Work instruction ::
For this listing, the lines between the one holding "VASP ran on this input." and the one holding "Problem. Translate this", inclusive, must be set down exactly.

Extracted records ::
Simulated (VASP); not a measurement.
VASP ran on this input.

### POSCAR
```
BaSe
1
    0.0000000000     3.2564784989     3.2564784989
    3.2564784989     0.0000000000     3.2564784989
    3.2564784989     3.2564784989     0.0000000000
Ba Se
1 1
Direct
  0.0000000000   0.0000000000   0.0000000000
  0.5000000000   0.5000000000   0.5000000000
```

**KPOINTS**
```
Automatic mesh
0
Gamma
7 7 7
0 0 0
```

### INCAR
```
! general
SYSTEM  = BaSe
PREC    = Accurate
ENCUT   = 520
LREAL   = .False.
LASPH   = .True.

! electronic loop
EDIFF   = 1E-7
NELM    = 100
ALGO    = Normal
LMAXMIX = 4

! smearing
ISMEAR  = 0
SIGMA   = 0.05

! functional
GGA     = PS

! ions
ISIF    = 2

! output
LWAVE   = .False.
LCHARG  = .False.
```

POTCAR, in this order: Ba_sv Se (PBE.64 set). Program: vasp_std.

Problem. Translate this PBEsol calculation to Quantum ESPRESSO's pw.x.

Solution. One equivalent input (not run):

Exercise result ::
VASP ran on this input.

### POSCAR
```
BaSe
1
    0.0000000000     3.2564784989     3.2564784989
    3.2564784989     0.0000000000     3.2564784989
    3.2564784989     3.2564784989     0.0000000000
Ba Se
1 1
Direct
  0.0000000000   0.0000000000   0.0000000000
  0.5000000000   0.5000000000   0.5000000000
```

**KPOINTS**
```
Automatic mesh
0
Gamma
7 7 7
0 0 0
```

### INCAR
```
! general
SYSTEM  = BaSe
PREC    = Accurate
ENCUT   = 520
LREAL   = .False.
LASPH   = .True.

! electronic loop
EDIFF   = 1E-7
NELM    = 100
ALGO    = Normal
LMAXMIX = 4

! smearing
ISMEAR  = 0
SIGMA   = 0.05

! functional
GGA     = PS

! ions
ISIF    = 2

! output
LWAVE   = .False.
LCHARG  = .False.
```

POTCAR, in this order: Ba_sv Se (PBE.64 set). Program: vasp_std.

Problem. Translate this PBEsol calculation to Quantum ESPRESSO's pw.x.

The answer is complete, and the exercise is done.